++++++

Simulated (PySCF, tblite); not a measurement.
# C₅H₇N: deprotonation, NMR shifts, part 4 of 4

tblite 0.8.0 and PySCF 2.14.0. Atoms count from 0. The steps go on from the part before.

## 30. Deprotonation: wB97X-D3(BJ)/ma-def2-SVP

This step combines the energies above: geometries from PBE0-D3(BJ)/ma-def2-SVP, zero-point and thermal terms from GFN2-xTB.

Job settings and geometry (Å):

++++++

** Work request **
Beginning with the first line of the records above, reproduce each line exactly, ending at the line that contains "This step combines", and leave out everything else.

** Written answer **
Simulated (PySCF, tblite); not a measurement.
# C₅H₇N: deprotonation, NMR shifts, part 4 of 4

tblite 0.8.0 and PySCF 2.14.0. Atoms count from 0. The steps go on from the part before.

## 30. Deprotonation: wB97X-D3(BJ)/ma-def2-SVP

This step combines the energies above: geometries from PBE0-D3(BJ)/ma-def2-SVP, zero-point and thermal terms from GFN2-xTB.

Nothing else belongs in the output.